EXTRACTED RECORDS ->
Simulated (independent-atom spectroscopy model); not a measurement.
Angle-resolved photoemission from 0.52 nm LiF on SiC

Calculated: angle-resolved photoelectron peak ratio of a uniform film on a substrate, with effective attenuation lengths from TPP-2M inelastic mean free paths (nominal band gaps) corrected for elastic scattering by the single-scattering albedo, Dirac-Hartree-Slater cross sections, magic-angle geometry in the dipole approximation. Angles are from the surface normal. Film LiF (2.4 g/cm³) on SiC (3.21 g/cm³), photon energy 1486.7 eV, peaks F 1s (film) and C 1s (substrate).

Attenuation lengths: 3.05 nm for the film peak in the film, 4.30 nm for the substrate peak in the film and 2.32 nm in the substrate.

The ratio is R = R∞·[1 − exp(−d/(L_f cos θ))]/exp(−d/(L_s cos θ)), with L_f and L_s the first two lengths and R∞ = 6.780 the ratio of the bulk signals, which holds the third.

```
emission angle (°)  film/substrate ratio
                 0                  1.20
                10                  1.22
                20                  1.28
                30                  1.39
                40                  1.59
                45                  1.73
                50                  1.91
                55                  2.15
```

ASSIGNED TASK -> What you retype should run from the first line of the entries above through the line containing "Angle-resolved photoemission from", exactly and in full.

TASK OUTPUT ->
Simulated (independent-atom spectroscopy model); not a measurement.
Angle-resolved photoemission from 0.52 nm LiF on SiC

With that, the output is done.